• • •

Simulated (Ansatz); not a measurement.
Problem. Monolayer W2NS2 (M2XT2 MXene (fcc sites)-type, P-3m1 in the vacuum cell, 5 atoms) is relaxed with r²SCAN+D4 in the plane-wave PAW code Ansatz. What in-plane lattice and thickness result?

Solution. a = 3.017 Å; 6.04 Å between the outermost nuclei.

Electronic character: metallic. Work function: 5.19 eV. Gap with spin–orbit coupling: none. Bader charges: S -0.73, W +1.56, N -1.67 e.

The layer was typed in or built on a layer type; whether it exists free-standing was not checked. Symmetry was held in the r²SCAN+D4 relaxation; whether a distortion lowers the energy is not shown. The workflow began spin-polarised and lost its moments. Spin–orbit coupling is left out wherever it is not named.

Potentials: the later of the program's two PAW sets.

• • •

Work request: Give back the complete material, keeping every word exactly as written.

Response area:
Simulated (Ansatz); not a measurement.
Problem. Monolayer W2NS2 (M2XT2 MXene (fcc sites)-type, P-3m1 in the vacuum cell, 5 atoms) is relaxed with r²SCAN+D4 in the plane-wave PAW code Ansatz. What in-plane lattice and thickness result?

Solution. a = 3.017 Å; 6.04 Å between the outermost nuclei.

Electronic character: metallic. Work function: 5.19 eV. Gap with spin–orbit coupling: none. Bader charges: S -0.73, W +1.56, N -1.67 e.

The layer was typed in or built on a layer type; whether it exists free-standing was not checked. Symmetry was held in the r²SCAN+D4 relaxation; whether a distortion lowers the energy is not shown. The workflow began spin-polarised and lost its moments. Spin–orbit coupling is left out wherever it is not named.

Potentials: the later of the program's two PAW sets.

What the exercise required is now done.